## ASSIGNMENT
Beginning with the first line and ending with the one containing "# H2SSi: interaction", copy the lines of the listing below exactly; omit everything else.

*** DATA SECTION ***

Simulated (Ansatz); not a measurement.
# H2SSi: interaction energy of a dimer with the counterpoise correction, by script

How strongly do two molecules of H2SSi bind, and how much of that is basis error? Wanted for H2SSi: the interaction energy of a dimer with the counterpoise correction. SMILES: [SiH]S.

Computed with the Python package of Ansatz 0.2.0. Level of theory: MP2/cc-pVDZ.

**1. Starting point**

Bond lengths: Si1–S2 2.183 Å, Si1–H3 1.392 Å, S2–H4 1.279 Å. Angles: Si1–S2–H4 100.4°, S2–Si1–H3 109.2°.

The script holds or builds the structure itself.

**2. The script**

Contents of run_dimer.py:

*** End of DATA SECTION ***

## EXERCISE ANSWER
Simulated (Ansatz); not a measurement.
# H2SSi: interaction energy of a dimer with the counterpoise correction, by script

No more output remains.